:: Exercise ::
Reproduce all of the listing below without alteration.

:: Extracted records ::
__________

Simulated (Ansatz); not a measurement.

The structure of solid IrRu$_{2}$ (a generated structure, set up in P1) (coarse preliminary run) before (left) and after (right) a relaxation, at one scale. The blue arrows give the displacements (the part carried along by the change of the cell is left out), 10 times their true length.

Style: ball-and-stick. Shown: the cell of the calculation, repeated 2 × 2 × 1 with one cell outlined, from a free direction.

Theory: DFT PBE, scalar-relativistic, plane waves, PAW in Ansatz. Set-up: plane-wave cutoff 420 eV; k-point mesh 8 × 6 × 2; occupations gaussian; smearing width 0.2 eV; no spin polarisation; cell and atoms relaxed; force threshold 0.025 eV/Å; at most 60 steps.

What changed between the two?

__________

:: Task answer ::
Simulated (Ansatz); not a measurement.

The structure of solid IrRu$_{2}$ (a generated structure, set up in P1) (coarse preliminary run) before (left) and after (right) a relaxation, at one scale. The blue arrows give the displacements (the part carried along by the change of the cell is left out), 10 times their true length.

Style: ball-and-stick. Shown: the cell of the calculation, repeated 2 × 2 × 1 with one cell outlined, from a free direction.

Theory: DFT PBE, scalar-relativistic, plane waves, PAW in Ansatz. Set-up: plane-wave cutoff 420 eV; k-point mesh 8 × 6 × 2; occupations gaussian; smearing width 0.2 eV; no spin polarisation; cell and atoms relaxed; force threshold 0.025 eV/Å; at most 60 steps.

What changed between the two?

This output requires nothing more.